### [Work task]
Output, without alteration, the first line of the entries and each line after it, stopping with the line that contains "A (001) superlattice".

### [Information]
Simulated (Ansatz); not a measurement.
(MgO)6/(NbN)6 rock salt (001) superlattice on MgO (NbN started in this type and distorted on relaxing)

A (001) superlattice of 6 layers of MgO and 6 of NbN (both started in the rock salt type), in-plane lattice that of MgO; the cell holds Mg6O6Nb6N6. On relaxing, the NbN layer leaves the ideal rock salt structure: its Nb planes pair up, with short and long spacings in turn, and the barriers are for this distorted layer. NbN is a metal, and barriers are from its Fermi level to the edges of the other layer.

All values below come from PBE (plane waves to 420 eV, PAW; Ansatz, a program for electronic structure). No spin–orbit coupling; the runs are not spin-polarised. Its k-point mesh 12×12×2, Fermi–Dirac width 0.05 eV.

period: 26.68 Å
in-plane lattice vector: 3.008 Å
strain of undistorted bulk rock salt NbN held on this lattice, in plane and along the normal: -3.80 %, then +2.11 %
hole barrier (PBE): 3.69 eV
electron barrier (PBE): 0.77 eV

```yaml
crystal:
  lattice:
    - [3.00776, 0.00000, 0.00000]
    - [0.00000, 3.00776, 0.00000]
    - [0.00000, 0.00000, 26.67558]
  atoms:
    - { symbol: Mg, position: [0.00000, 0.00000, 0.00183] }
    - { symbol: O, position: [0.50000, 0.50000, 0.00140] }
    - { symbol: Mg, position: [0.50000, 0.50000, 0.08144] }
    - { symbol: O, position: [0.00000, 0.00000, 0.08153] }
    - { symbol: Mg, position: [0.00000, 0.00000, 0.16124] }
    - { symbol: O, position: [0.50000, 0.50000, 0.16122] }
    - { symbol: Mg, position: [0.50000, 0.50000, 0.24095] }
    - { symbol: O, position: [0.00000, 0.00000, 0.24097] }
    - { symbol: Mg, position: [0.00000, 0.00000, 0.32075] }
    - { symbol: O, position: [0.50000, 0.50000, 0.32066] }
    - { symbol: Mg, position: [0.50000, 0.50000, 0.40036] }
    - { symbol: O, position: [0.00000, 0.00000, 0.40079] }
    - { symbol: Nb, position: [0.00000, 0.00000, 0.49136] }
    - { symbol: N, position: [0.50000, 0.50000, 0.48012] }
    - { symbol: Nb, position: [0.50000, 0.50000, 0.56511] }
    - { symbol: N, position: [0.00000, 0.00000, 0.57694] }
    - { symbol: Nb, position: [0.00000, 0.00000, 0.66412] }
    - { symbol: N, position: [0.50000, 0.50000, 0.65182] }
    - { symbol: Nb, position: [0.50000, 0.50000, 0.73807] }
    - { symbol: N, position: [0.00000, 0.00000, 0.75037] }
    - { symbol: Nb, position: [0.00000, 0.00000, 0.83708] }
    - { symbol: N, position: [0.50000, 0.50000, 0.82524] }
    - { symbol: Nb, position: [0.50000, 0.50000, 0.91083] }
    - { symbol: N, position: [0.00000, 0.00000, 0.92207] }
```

### [Exercise answer]
Simulated (Ansatz); not a measurement.
(MgO)6/(NbN)6 rock salt (001) superlattice on MgO (NbN started in this type and distorted on relaxing)

A (001) superlattice of 6 layers of MgO and 6 of NbN (both started in the rock salt type), in-plane lattice that of MgO; the cell holds Mg6O6Nb6N6. On relaxing, the NbN layer leaves the ideal rock salt structure: its Nb planes pair up, with short and long spacings in turn, and the barriers are for this distorted layer. NbN is a metal, and barriers are from its Fermi level to the edges of the other layer.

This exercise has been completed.